Data under study:
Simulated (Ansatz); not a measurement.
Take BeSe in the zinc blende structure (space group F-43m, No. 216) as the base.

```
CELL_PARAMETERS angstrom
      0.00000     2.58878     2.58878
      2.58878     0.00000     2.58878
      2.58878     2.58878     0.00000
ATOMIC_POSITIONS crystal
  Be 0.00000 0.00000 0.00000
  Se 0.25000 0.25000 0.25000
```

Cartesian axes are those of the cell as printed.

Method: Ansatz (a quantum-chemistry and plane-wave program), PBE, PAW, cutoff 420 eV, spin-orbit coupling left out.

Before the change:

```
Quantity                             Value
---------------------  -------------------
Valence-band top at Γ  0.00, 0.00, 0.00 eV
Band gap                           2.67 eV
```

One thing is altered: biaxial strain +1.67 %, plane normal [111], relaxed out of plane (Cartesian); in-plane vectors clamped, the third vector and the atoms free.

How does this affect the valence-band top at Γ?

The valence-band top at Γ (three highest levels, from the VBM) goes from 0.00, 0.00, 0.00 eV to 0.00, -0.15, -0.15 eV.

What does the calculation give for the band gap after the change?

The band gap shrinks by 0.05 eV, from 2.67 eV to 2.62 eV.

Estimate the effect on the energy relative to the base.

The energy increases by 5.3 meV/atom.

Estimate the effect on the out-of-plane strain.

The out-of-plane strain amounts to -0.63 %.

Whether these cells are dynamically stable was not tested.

Assignment: From the very first line of the records down to the line with "The out-of-plane strain amounts to -0.63 %.", please write out each line exactly, including both ends and no other lines.

Exercise output:
Simulated (Ansatz); not a measurement.
Take BeSe in the zinc blende structure (space group F-43m, No. 216) as the base.

```
CELL_PARAMETERS angstrom
      0.00000     2.58878     2.58878
      2.58878     0.00000     2.58878
      2.58878     2.58878     0.00000
ATOMIC_POSITIONS crystal
  Be 0.00000 0.00000 0.00000
  Se 0.25000 0.25000 0.25000
```

Cartesian axes are those of the cell as printed.

Method: Ansatz (a quantum-chemistry and plane-wave program), PBE, PAW, cutoff 420 eV, spin-orbit coupling left out.

Before the change:

```
Quantity                             Value
---------------------  -------------------
Valence-band top at Γ  0.00, 0.00, 0.00 eV
Band gap                           2.67 eV
```

One thing is altered: biaxial strain +1.67 %, plane normal [111], relaxed out of plane (Cartesian); in-plane vectors clamped, the third vector and the atoms free.

How does this affect the valence-band top at Γ?

The valence-band top at Γ (three highest levels, from the VBM) goes from 0.00, 0.00, 0.00 eV to 0.00, -0.15, -0.15 eV.

What does the calculation give for the band gap after the change?

The band gap shrinks by 0.05 eV, from 2.67 eV to 2.62 eV.

Estimate the effect on the energy relative to the base.

The energy increases by 5.3 meV/atom.

Estimate the effect on the out-of-plane strain.

The out-of-plane strain amounts to -0.63 %.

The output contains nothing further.